Brief:
Write out every record below exactly, so that nothing differs from what is shown.

______
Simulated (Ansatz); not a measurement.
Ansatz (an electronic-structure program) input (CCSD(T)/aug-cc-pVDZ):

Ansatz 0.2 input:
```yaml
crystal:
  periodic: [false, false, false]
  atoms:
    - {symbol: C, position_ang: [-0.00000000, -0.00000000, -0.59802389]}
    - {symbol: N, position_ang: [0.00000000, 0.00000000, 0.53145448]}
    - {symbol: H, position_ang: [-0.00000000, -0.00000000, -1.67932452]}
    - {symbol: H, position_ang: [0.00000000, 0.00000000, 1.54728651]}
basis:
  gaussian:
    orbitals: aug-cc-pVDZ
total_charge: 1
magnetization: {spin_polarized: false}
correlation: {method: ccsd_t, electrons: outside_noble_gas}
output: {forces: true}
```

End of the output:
______

Written answer:
Simulated (Ansatz); not a measurement.
Ansatz (an electronic-structure program) input (CCSD(T)/aug-cc-pVDZ):

Ansatz 0.2 input:
```yaml
crystal:
  periodic: [false, false, false]
  atoms:
    - {symbol: C, position_ang: [-0.00000000, -0.00000000, -0.59802389]}
    - {symbol: N, position_ang: [0.00000000, 0.00000000, 0.53145448]}
    - {symbol: H, position_ang: [-0.00000000, -0.00000000, -1.67932452]}
    - {symbol: H, position_ang: [0.00000000, 0.00000000, 1.54728651]}
basis:
  gaussian:
    orbitals: aug-cc-pVDZ
total_charge: 1
magnetization: {spin_polarized: false}
correlation: {method: ccsd_t, electrons: outside_noble_gas}
output: {forces: true}
```

End of the output:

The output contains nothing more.